## INFORMATION SUPPLIED
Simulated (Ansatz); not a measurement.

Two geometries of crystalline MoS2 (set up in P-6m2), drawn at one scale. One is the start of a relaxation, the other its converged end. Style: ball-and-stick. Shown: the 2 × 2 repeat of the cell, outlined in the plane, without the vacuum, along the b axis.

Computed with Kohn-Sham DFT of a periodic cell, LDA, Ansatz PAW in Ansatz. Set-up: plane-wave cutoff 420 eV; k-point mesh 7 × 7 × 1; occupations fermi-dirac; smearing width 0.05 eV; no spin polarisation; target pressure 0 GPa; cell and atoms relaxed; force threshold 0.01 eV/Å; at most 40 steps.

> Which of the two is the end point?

## WORK TASK
From the first line of the material above down to the line with "Two geometries of", output each line exactly; include both of those lines and add no others.

## TASK RESPONSE
Simulated (Ansatz); not a measurement.

Two geometries of crystalline MoS2 (set up in P-6m2), drawn at one scale. One is the start of a relaxation, the other its converged end. Style: ball-and-stick. Shown: the 2 × 2 repeat of the cell, outlined in the plane, without the vacuum, along the b axis.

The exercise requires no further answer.